* _RECORDS SUPPLIED_:
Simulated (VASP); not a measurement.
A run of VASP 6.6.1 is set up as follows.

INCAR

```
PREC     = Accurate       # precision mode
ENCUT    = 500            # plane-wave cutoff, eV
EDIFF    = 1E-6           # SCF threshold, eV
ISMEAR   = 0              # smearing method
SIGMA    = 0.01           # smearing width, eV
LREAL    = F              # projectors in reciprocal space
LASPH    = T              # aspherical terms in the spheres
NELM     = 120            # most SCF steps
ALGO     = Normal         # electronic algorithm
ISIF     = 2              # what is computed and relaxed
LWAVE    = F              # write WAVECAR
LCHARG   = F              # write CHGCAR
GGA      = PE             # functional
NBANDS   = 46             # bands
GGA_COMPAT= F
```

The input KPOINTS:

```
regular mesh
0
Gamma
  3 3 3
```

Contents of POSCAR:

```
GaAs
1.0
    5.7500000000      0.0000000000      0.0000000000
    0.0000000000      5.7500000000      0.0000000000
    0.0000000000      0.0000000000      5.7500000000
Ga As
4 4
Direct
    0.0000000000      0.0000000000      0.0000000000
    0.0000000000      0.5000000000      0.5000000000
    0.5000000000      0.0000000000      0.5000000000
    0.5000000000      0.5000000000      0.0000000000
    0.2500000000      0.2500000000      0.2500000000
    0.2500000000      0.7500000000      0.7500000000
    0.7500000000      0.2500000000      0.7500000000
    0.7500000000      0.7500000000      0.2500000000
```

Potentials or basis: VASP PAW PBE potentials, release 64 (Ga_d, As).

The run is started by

* _WORK ITEM_: Each entry above is to be transcribed word for word.

* _WORKED SOLUTION_:
Simulated (VASP); not a measurement.
A run of VASP 6.6.1 is set up as follows.

INCAR

```
PREC     = Accurate       # precision mode
ENCUT    = 500            # plane-wave cutoff, eV
EDIFF    = 1E-6           # SCF threshold, eV
ISMEAR   = 0              # smearing method
SIGMA    = 0.01           # smearing width, eV
LREAL    = F              # projectors in reciprocal space
LASPH    = T              # aspherical terms in the spheres
NELM     = 120            # most SCF steps
ALGO     = Normal         # electronic algorithm
ISIF     = 2              # what is computed and relaxed
LWAVE    = F              # write WAVECAR
LCHARG   = F              # write CHGCAR
GGA      = PE             # functional
NBANDS   = 46             # bands
GGA_COMPAT= F
```

The input KPOINTS:

```
regular mesh
0
Gamma
  3 3 3
```

Contents of POSCAR:

```
GaAs
1.0
    5.7500000000      0.0000000000      0.0000000000
    0.0000000000      5.7500000000      0.0000000000
    0.0000000000      0.0000000000      5.7500000000
Ga As
4 4
Direct
    0.0000000000      0.0000000000      0.0000000000
    0.0000000000      0.5000000000      0.5000000000
    0.5000000000      0.0000000000      0.5000000000
    0.5000000000      0.5000000000      0.0000000000
    0.2500000000      0.2500000000      0.2500000000
    0.2500000000      0.7500000000      0.7500000000
    0.7500000000      0.2500000000      0.7500000000
    0.7500000000      0.7500000000      0.2500000000
```

Potentials or basis: VASP PAW PBE potentials, release 64 (Ga_d, As).

The run is started by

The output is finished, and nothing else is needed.